_Task item_.
Quote only the lines from the top of the listing below down to and including the line with "## 1. The structure".

_Excerpted data_.
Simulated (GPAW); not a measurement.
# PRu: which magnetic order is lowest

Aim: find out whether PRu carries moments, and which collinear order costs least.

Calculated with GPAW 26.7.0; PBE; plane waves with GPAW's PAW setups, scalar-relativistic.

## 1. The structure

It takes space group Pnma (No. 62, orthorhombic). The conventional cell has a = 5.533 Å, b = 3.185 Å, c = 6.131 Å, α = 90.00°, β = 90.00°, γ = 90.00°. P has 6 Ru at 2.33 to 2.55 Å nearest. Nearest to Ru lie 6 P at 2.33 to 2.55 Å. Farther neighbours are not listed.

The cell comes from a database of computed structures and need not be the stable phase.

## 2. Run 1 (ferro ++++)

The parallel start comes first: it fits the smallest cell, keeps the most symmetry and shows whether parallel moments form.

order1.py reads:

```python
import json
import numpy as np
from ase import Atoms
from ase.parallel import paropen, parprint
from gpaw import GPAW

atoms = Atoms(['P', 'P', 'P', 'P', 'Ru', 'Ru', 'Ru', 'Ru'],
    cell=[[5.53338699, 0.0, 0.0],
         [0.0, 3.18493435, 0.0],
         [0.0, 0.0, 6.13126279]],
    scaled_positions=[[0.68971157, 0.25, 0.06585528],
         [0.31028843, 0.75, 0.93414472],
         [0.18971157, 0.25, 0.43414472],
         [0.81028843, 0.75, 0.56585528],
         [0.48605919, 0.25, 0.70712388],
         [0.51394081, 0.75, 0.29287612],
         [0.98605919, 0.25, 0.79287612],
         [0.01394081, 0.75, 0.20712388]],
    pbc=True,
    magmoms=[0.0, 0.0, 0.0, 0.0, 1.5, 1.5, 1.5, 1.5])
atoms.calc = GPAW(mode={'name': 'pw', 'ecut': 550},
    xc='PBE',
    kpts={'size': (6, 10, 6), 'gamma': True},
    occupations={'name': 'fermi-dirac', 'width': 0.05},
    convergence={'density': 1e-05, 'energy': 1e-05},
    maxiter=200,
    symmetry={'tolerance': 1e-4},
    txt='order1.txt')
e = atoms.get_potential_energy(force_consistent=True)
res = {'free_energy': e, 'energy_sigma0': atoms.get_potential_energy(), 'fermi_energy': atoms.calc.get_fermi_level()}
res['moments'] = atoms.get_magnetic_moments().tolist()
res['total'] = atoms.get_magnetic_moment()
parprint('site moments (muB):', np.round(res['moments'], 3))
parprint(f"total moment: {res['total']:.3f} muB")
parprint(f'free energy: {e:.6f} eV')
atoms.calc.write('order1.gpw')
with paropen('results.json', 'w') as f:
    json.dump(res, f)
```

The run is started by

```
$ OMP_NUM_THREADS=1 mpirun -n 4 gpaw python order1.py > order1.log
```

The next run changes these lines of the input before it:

_Written reply_.
Simulated (GPAW); not a measurement.
# PRu: which magnetic order is lowest

Aim: find out whether PRu carries moments, and which collinear order costs least.

Calculated with GPAW 26.7.0; PBE; plane waves with GPAW's PAW setups, scalar-relativistic.

## 1. The structure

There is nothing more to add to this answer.